_Work instruction_
For every entry, output the exact wording.

----------------

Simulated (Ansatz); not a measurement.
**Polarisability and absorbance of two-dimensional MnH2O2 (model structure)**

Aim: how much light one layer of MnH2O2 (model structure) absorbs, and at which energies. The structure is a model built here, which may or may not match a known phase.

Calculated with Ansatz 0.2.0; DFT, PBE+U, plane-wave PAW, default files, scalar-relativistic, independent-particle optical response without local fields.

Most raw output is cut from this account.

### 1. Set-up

----------------

_Task answer_
Simulated (Ansatz); not a measurement.
**Polarisability and absorbance of two-dimensional MnH2O2 (model structure)**

Aim: how much light one layer of MnH2O2 (model structure) absorbs, and at which energies. The structure is a model built here, which may or may not match a known phase.

Calculated with Ansatz 0.2.0; DFT, PBE+U, plane-wave PAW, default files, scalar-relativistic, independent-particle optical response without local fields.

Most raw output is cut from this account.

### 1. Set-up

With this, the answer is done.